> **Assigned task**
The reply to the records below should contain exactly the lines from the line with "The structure is" through the line with "### Step 2.", and nothing besides.

> **Information shown**

────────────────────────────────────────

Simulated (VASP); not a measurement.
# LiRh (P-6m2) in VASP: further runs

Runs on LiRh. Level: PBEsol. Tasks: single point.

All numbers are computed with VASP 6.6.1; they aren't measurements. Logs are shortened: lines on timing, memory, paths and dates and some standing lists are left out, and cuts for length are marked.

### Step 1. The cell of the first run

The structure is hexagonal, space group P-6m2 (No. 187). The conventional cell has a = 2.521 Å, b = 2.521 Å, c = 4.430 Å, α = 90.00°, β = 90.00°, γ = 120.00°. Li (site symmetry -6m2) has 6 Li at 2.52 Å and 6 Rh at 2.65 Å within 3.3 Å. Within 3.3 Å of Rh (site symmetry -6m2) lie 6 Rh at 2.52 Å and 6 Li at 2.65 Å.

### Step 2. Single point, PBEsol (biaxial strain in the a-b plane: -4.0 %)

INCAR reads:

────────────────────────────────────────

> **Task result**
The structure is hexagonal, space group P-6m2 (No. 187). The conventional cell has a = 2.521 Å, b = 2.521 Å, c = 4.430 Å, α = 90.00°, β = 90.00°, γ = 120.00°. Li (site symmetry -6m2) has 6 Li at 2.52 Å and 6 Rh at 2.65 Å within 3.3 Å. Within 3.3 Å of Rh (site symmetry -6m2) lie 6 Rh at 2.52 Å and 6 Li at 2.65 Å.

### Step 2. Single point, PBEsol (biaxial strain in the a-b plane: -4.0 %)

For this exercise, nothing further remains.